**Data extracts:**
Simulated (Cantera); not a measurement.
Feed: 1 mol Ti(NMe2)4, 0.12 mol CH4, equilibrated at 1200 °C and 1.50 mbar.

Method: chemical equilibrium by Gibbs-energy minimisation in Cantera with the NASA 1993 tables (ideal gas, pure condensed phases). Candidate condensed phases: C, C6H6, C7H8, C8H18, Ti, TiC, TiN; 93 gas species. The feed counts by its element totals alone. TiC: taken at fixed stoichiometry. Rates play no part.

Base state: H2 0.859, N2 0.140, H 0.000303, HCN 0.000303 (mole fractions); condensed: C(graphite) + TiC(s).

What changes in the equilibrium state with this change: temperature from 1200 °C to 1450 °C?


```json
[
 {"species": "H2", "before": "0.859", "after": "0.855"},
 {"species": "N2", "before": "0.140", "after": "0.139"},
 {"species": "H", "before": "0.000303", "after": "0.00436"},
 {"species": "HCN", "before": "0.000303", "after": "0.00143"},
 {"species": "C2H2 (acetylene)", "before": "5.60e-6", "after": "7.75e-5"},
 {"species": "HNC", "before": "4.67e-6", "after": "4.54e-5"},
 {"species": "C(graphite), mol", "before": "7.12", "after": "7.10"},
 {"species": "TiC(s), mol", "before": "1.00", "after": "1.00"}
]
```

**Task item:**
Reproduce exactly the lines from the beginning of the entries above up to and including the line that contains "Method: chemical equilibrium".

**Response box:**
Simulated (Cantera); not a measurement.
Feed: 1 mol Ti(NMe2)4, 0.12 mol CH4, equilibrated at 1200 °C and 1.50 mbar.

Method: chemical equilibrium by Gibbs-energy minimisation in Cantera with the NASA 1993 tables (ideal gas, pure condensed phases). Candidate condensed phases: C, C6H6, C7H8, C8H18, Ti, TiC, TiN; 93 gas species. The feed counts by its element totals alone. TiC: taken at fixed stoichiometry. Rates play no part.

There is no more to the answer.